Exercise data:
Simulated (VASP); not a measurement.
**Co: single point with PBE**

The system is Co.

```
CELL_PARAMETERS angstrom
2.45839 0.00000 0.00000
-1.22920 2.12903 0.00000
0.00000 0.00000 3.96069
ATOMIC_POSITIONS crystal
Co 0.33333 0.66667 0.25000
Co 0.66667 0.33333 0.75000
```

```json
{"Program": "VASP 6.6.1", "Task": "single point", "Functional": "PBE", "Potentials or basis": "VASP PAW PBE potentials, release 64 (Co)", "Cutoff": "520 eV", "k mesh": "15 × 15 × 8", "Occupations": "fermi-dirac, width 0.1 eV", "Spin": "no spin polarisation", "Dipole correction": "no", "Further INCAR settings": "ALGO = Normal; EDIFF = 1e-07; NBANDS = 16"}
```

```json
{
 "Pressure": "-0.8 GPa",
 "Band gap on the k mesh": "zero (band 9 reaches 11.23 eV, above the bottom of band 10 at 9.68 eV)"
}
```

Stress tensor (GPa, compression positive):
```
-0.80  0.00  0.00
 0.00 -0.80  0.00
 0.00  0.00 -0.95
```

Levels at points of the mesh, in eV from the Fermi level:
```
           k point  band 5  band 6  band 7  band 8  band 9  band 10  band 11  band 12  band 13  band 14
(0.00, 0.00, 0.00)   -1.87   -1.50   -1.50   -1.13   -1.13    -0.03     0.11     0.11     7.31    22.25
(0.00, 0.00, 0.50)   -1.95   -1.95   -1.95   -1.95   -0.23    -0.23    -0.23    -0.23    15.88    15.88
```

Work request: Could you write out all of the entries precisely as they stand?

Exercise response:
Simulated (VASP); not a measurement.
**Co: single point with PBE**

The system is Co.

```
CELL_PARAMETERS angstrom
2.45839 0.00000 0.00000
-1.22920 2.12903 0.00000
0.00000 0.00000 3.96069
ATOMIC_POSITIONS crystal
Co 0.33333 0.66667 0.25000
Co 0.66667 0.33333 0.75000
```

```json
{"Program": "VASP 6.6.1", "Task": "single point", "Functional": "PBE", "Potentials or basis": "VASP PAW PBE potentials, release 64 (Co)", "Cutoff": "520 eV", "k mesh": "15 × 15 × 8", "Occupations": "fermi-dirac, width 0.1 eV", "Spin": "no spin polarisation", "Dipole correction": "no", "Further INCAR settings": "ALGO = Normal; EDIFF = 1e-07; NBANDS = 16"}
```

```json
{
 "Pressure": "-0.8 GPa",
 "Band gap on the k mesh": "zero (band 9 reaches 11.23 eV, above the bottom of band 10 at 9.68 eV)"
}
```

Stress tensor (GPa, compression positive):
```
-0.80  0.00  0.00
 0.00 -0.80  0.00
 0.00  0.00 -0.95
```

Levels at points of the mesh, in eV from the Fermi level:
```
           k point  band 5  band 6  band 7  band 8  band 9  band 10  band 11  band 12  band 13  band 14
(0.00, 0.00, 0.00)   -1.87   -1.50   -1.50   -1.13   -1.13    -0.03     0.11     0.11     7.31    22.25
(0.00, 0.00, 0.50)   -1.95   -1.95   -1.95   -1.95   -0.23    -0.23    -0.23    -0.23    15.88    15.88
```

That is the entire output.